§ **Material supplied**
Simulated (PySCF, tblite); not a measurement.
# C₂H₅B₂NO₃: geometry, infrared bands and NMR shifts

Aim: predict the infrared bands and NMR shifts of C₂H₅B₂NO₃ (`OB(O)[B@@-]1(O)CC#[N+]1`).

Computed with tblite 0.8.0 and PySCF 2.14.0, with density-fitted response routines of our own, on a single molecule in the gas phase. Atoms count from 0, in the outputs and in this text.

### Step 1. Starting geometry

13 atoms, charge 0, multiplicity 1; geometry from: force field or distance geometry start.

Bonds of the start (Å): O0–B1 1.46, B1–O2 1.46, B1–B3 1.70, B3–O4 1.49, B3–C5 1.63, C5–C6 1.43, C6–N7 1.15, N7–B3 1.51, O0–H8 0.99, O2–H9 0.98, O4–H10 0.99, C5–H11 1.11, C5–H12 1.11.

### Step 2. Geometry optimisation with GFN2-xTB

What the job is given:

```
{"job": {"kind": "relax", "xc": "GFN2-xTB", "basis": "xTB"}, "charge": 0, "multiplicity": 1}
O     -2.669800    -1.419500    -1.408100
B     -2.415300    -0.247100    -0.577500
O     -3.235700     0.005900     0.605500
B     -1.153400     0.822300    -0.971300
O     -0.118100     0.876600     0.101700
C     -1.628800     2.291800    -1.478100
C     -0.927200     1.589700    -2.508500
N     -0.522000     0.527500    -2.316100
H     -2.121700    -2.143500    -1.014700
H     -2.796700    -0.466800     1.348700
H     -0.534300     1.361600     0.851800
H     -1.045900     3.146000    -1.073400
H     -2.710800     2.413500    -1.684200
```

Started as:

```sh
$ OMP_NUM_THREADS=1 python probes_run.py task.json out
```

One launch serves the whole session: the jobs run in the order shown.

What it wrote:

§ **Work task**
Copy the lines from the start of the data verbatim, stopping after the line containing "13 atoms, charge".

§ **Response box**
Simulated (PySCF, tblite); not a measurement.
# C₂H₅B₂NO₃: geometry, infrared bands and NMR shifts

Aim: predict the infrared bands and NMR shifts of C₂H₅B₂NO₃ (`OB(O)[B@@-]1(O)CC#[N+]1`).

Computed with tblite 0.8.0 and PySCF 2.14.0, with density-fitted response routines of our own, on a single molecule in the gas phase. Atoms count from 0, in the outputs and in this text.

### Step 1. Starting geometry

13 atoms, charge 0, multiplicity 1; geometry from: force field or distance geometry start.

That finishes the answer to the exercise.